▶ **Source information**

━━━━━━━━

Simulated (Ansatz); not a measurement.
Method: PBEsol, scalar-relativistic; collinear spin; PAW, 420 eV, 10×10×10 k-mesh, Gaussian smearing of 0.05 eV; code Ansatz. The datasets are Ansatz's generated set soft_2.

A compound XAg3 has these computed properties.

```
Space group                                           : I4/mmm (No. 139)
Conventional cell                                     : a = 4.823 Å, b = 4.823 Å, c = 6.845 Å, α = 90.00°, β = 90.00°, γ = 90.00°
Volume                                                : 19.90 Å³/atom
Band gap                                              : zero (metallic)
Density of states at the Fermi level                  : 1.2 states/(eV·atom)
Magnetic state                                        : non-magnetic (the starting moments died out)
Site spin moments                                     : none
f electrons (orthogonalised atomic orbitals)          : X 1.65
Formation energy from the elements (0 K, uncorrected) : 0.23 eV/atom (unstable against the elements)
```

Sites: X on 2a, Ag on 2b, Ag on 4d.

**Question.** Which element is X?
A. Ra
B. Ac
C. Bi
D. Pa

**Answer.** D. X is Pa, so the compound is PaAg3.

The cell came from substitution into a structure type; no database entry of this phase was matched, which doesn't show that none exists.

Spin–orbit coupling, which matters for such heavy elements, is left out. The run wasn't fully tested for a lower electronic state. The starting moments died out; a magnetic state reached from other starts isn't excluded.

━━━━━━━━

Transcribe, exactly as written, all lines of the entries above from the first to the one containing "The cell came", and no more.

Simulated (Ansatz); not a measurement.
Method: PBEsol, scalar-relativistic; collinear spin; PAW, 420 eV, 10×10×10 k-mesh, Gaussian smearing of 0.05 eV; code Ansatz. The datasets are Ansatz's generated set soft_2.

A compound XAg3 has these computed properties.

```
Space group                                           : I4/mmm (No. 139)
Conventional cell                                     : a = 4.823 Å, b = 4.823 Å, c = 6.845 Å, α = 90.00°, β = 90.00°, γ = 90.00°
Volume                                                : 19.90 Å³/atom
Band gap                                              : zero (metallic)
Density of states at the Fermi level                  : 1.2 states/(eV·atom)
Magnetic state                                        : non-magnetic (the starting moments died out)
Site spin moments                                     : none
f electrons (orthogonalised atomic orbitals)          : X 1.65
Formation energy from the elements (0 K, uncorrected) : 0.23 eV/atom (unstable against the elements)
```

Sites: X on 2a, Ag on 2b, Ag on 4d.

**Question.** Which element is X?
A. Ra
B. Ac
C. Bi
D. Pa

**Answer.** D. X is Pa, so the compound is PaAg3.

The cell came from substitution into a structure type; no database entry of this phase was matched, which doesn't show that none exists.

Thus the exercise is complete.